** Opening Records provided block **

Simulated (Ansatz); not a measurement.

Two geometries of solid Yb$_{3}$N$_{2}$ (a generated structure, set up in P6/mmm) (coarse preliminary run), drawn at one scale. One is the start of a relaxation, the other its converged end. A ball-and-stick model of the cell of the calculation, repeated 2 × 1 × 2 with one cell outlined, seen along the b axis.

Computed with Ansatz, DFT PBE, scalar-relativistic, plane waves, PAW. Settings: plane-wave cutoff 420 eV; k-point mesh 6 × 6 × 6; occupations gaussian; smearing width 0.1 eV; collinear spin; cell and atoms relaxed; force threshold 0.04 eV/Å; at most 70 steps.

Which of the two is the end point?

** Closing Records provided block **

_Required action_
Retype the listing above, exactly and in full.

_Task solution_
Simulated (Ansatz); not a measurement.

Two geometries of solid Yb$_{3}$N$_{2}$ (a generated structure, set up in P6/mmm) (coarse preliminary run), drawn at one scale. One is the start of a relaxation, the other its converged end. A ball-and-stick model of the cell of the calculation, repeated 2 × 1 × 2 with one cell outlined, seen along the b axis.

Computed with Ansatz, DFT PBE, scalar-relativistic, plane waves, PAW. Settings: plane-wave cutoff 420 eV; k-point mesh 6 × 6 × 6; occupations gaussian; smearing width 0.1 eV; collinear spin; cell and atoms relaxed; force threshold 0.04 eV/Å; at most 70 steps.

Which of the two is the end point?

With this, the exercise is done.